---------- DATASET EXCERPTS ----------

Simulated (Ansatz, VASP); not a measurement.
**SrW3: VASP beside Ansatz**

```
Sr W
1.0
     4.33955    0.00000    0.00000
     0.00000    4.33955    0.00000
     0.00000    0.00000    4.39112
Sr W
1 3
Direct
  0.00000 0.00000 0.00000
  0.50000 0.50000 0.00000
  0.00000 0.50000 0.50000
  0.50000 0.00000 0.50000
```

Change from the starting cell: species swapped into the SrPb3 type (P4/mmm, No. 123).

----------

▶ [WORK REQUEST] An exact transcription of every record above is required.

▶ [TASK OUTPUT]
Simulated (Ansatz, VASP); not a measurement.
**SrW3: VASP beside Ansatz**

```
Sr W
1.0
     4.33955    0.00000    0.00000
     0.00000    4.33955    0.00000
     0.00000    0.00000    4.39112
Sr W
1 3
Direct
  0.00000 0.00000 0.00000
  0.50000 0.50000 0.00000
  0.00000 0.50000 0.50000
  0.50000 0.00000 0.50000
```

Change from the starting cell: species swapped into the SrPb3 type (P4/mmm, No. 123).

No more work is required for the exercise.